Top of Supplied information
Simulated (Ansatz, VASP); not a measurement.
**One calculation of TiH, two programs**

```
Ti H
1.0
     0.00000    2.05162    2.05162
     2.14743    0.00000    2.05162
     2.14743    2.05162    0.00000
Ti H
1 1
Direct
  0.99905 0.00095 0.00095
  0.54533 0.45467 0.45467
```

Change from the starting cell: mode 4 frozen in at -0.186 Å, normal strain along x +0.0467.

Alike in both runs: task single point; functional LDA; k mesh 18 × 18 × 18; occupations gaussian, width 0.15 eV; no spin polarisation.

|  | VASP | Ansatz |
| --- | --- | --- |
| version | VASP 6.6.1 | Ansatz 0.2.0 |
Bottom of Supplied information

> [Action item]:
Transcribe each record shown above, exactly.

> [Exercise output]:
Simulated (Ansatz, VASP); not a measurement.
**One calculation of TiH, two programs**

```
Ti H
1.0
     0.00000    2.05162    2.05162
     2.14743    0.00000    2.05162
     2.14743    2.05162    0.00000
Ti H
1 1
Direct
  0.99905 0.00095 0.00095
  0.54533 0.45467 0.45467
```

Change from the starting cell: mode 4 frozen in at -0.186 Å, normal strain along x +0.0467.

Alike in both runs: task single point; functional LDA; k mesh 18 × 18 × 18; occupations gaussian, width 0.15 eV; no spin polarisation.

|  | VASP | Ansatz |
| --- | --- | --- |
| version | VASP 6.6.1 | Ansatz 0.2.0 |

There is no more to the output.